→ Brief
Use the entries below and reproduce exactly the lines from the one containing "All values below" down to the one containing "under 0.01 eV) |", both of them included.

→ Extracted entries
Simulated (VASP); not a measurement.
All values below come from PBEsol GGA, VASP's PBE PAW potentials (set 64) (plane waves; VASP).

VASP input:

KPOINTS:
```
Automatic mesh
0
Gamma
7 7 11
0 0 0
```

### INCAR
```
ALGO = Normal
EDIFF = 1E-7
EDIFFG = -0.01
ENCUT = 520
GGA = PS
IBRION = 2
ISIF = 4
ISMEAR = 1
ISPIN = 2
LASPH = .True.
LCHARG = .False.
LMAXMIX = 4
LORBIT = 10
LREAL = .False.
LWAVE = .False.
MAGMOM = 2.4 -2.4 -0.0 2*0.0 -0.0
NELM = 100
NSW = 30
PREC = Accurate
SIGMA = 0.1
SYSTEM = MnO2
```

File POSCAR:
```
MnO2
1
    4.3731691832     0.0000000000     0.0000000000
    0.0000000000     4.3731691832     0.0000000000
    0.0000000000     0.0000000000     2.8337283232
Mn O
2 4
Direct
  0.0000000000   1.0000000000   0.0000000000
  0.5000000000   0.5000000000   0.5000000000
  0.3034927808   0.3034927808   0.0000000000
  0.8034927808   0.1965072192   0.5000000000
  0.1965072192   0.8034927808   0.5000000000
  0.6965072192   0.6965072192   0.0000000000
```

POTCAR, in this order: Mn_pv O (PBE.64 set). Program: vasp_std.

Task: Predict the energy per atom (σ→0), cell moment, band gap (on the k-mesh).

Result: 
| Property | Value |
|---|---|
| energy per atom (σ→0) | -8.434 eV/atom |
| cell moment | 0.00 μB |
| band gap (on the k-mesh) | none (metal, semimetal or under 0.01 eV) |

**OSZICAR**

→ Reply
All values below come from PBEsol GGA, VASP's PBE PAW potentials (set 64) (plane waves; VASP).

VASP input:

KPOINTS:
```
Automatic mesh
0
Gamma
7 7 11
0 0 0
```

### INCAR
```
ALGO = Normal
EDIFF = 1E-7
EDIFFG = -0.01
ENCUT = 520
GGA = PS
IBRION = 2
ISIF = 4
ISMEAR = 1
ISPIN = 2
LASPH = .True.
LCHARG = .False.
LMAXMIX = 4
LORBIT = 10
LREAL = .False.
LWAVE = .False.
MAGMOM = 2.4 -2.4 -0.0 2*0.0 -0.0
NELM = 100
NSW = 30
PREC = Accurate
SIGMA = 0.1
SYSTEM = MnO2
```

File POSCAR:
```
MnO2
1
    4.3731691832     0.0000000000     0.0000000000
    0.0000000000     4.3731691832     0.0000000000
    0.0000000000     0.0000000000     2.8337283232
Mn O
2 4
Direct
  0.0000000000   1.0000000000   0.0000000000
  0.5000000000   0.5000000000   0.5000000000
  0.3034927808   0.3034927808   0.0000000000
  0.8034927808   0.1965072192   0.5000000000
  0.1965072192   0.8034927808   0.5000000000
  0.6965072192   0.6965072192   0.0000000000
```

POTCAR, in this order: Mn_pv O (PBE.64 set). Program: vasp_std.

Task: Predict the energy per atom (σ→0), cell moment, band gap (on the k-mesh).

Result: 
| Property | Value |
|---|---|
| energy per atom (σ→0) | -8.434 eV/atom |
| cell moment | 0.00 μB |
| band gap (on the k-mesh) | none (metal, semimetal or under 0.01 eV) |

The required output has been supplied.